——————

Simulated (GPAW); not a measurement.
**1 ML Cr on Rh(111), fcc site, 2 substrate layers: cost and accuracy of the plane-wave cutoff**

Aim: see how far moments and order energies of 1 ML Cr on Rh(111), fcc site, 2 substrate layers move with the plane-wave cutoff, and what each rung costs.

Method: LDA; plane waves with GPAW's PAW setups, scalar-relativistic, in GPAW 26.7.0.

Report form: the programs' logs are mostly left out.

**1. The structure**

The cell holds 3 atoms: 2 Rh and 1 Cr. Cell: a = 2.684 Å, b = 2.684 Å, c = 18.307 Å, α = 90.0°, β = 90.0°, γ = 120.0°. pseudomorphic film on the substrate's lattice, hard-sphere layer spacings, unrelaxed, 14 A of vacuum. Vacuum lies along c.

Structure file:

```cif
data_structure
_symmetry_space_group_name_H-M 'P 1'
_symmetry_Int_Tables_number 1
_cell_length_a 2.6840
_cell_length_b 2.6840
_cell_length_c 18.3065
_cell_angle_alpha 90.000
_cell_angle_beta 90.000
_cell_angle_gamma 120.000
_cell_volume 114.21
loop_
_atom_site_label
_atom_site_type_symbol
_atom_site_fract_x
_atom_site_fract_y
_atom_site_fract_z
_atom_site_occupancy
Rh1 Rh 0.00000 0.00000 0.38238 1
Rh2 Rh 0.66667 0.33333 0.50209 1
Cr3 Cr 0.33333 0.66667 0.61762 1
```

——————

> ACTIVITY: Print only the lines that run from the start of the listing to the line bearing "Aim: see how"; please keep the first line and that last one, exactly as they appear.

> WRITTEN SOLUTION:
Simulated (GPAW); not a measurement.
**1 ML Cr on Rh(111), fcc site, 2 substrate layers: cost and accuracy of the plane-wave cutoff**

Aim: see how far moments and order energies of 1 ML Cr on Rh(111), fcc site, 2 substrate layers move with the plane-wave cutoff, and what each rung costs.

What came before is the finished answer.